Start of Record excerpts
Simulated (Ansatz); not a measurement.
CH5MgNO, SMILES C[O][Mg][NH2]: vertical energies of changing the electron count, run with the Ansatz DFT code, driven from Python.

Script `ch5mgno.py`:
End of Record excerpts

Task item –
Copy out the entries above without altering a single character.

Response –
Simulated (Ansatz); not a measurement.
CH5MgNO, SMILES C[O][Mg][NH2]: vertical energies of changing the electron count, run with the Ansatz DFT code, driven from Python.

Script `ch5mgno.py`:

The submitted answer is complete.